+++ Material provided

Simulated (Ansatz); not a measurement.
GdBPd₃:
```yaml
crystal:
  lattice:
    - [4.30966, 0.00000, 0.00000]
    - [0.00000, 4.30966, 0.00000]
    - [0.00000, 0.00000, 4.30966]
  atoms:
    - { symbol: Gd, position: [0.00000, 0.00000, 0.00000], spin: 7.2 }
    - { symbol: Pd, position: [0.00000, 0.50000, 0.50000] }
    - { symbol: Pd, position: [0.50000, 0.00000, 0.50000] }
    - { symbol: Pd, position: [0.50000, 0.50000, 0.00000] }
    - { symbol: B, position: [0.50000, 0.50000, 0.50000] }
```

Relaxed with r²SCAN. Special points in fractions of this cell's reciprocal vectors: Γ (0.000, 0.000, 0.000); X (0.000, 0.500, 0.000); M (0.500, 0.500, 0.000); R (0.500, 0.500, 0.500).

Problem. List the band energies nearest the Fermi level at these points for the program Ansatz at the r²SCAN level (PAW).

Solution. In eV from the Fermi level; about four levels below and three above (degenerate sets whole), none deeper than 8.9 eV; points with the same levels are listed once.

++++++

Work request: Up to and including the line that contains "Problem. List the", restate word for word every line of the entries, starting from the first.

Result:
Simulated (Ansatz); not a measurement.
GdBPd₃:
```yaml
crystal:
  lattice:
    - [4.30966, 0.00000, 0.00000]
    - [0.00000, 4.30966, 0.00000]
    - [0.00000, 0.00000, 4.30966]
  atoms:
    - { symbol: Gd, position: [0.00000, 0.00000, 0.00000], spin: 7.2 }
    - { symbol: Pd, position: [0.00000, 0.50000, 0.50000] }
    - { symbol: Pd, position: [0.50000, 0.00000, 0.50000] }
    - { symbol: Pd, position: [0.50000, 0.50000, 0.00000] }
    - { symbol: B, position: [0.50000, 0.50000, 0.50000] }
```

Relaxed with r²SCAN. Special points in fractions of this cell's reciprocal vectors: Γ (0.000, 0.000, 0.000); X (0.000, 0.500, 0.000); M (0.500, 0.500, 0.000); R (0.500, 0.500, 0.500).

Problem. List the band energies nearest the Fermi level at these points for the program Ansatz at the r²SCAN level (PAW).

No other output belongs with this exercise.